● Activity: Each record is to be given again without alteration.

Excerpted data START
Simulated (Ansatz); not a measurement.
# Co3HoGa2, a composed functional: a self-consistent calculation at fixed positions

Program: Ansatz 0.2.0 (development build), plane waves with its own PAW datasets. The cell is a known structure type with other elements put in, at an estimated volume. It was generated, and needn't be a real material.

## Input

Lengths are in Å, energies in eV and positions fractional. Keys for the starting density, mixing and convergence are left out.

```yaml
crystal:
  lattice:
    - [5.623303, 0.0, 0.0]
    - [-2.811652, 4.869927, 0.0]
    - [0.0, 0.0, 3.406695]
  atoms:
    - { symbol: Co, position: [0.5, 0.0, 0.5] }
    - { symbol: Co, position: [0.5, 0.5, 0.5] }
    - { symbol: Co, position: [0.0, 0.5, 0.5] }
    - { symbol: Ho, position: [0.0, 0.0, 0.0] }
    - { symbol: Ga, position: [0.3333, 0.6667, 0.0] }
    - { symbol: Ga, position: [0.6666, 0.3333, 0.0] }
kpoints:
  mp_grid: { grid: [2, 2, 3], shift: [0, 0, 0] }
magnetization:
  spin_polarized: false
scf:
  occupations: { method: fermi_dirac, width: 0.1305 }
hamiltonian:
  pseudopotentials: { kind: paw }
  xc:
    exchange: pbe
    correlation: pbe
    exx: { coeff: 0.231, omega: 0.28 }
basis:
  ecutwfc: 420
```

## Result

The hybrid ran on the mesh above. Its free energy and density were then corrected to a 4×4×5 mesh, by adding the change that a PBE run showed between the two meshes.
Excerpted data END

● Written solution:
Simulated (Ansatz); not a measurement.
# Co3HoGa2, a composed functional: a self-consistent calculation at fixed positions

Program: Ansatz 0.2.0 (development build), plane waves with its own PAW datasets. The cell is a known structure type with other elements put in, at an estimated volume. It was generated, and needn't be a real material.

## Input

Lengths are in Å, energies in eV and positions fractional. Keys for the starting density, mixing and convergence are left out.

```yaml
crystal:
  lattice:
    - [5.623303, 0.0, 0.0]
    - [-2.811652, 4.869927, 0.0]
    - [0.0, 0.0, 3.406695]
  atoms:
    - { symbol: Co, position: [0.5, 0.0, 0.5] }
    - { symbol: Co, position: [0.5, 0.5, 0.5] }
    - { symbol: Co, position: [0.0, 0.5, 0.5] }
    - { symbol: Ho, position: [0.0, 0.0, 0.0] }
    - { symbol: Ga, position: [0.3333, 0.6667, 0.0] }
    - { symbol: Ga, position: [0.6666, 0.3333, 0.0] }
kpoints:
  mp_grid: { grid: [2, 2, 3], shift: [0, 0, 0] }
magnetization:
  spin_polarized: false
scf:
  occupations: { method: fermi_dirac, width: 0.1305 }
hamiltonian:
  pseudopotentials: { kind: paw }
  xc:
    exchange: pbe
    correlation: pbe
    exx: { coeff: 0.231, omega: 0.28 }
basis:
  ecutwfc: 420
```

## Result

The hybrid ran on the mesh above. Its free energy and density were then corrected to a 4×4×5 mesh, by adding the change that a PBE run showed between the two meshes.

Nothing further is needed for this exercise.